Source data -
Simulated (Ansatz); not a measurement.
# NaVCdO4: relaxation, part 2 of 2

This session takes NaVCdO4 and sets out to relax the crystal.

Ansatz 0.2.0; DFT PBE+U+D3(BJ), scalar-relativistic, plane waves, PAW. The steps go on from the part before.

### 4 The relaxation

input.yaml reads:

Work task - In the listing above, locate the line containing "This session takes" and the line containing "### 4 The relaxation", then transcribe both and every line between them verbatim.

Response box -
This session takes NaVCdO4 and sets out to relax the crystal.

Ansatz 0.2.0; DFT PBE+U+D3(BJ), scalar-relativistic, plane waves, PAW. The steps go on from the part before.

### 4 The relaxation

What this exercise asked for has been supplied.